Exercise
Please repeat the lines below, exactly and only, from the one that holds "Alike in both" through the one that holds "(GPa) | 1.38 |".

Recorded data
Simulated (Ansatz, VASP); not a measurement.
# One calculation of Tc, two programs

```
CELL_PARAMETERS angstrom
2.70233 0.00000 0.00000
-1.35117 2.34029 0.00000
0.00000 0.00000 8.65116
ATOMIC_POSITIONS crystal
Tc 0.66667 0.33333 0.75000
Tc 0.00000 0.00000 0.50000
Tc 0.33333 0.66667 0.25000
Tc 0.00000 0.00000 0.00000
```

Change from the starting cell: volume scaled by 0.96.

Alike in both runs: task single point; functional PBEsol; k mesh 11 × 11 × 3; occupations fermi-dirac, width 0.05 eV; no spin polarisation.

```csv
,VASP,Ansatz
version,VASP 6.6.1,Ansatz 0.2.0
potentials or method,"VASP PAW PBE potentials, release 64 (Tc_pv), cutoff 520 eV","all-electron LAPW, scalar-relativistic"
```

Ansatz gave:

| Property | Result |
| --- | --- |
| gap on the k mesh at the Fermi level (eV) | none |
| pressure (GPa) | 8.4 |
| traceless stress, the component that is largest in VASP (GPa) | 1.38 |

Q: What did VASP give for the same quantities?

Problem solution
Alike in both runs: task single point; functional PBEsol; k mesh 11 × 11 × 3; occupations fermi-dirac, width 0.05 eV; no spin polarisation.

```csv
,VASP,Ansatz
version,VASP 6.6.1,Ansatz 0.2.0
potentials or method,"VASP PAW PBE potentials, release 64 (Tc_pv), cutoff 520 eV","all-electron LAPW, scalar-relativistic"
```

Ansatz gave:

| Property | Result |
| --- | --- |
| gap on the k mesh at the Fermi level (eV) | none |
| pressure (GPa) | 8.4 |
| traceless stress, the component that is largest in VASP (GPa) | 1.38 |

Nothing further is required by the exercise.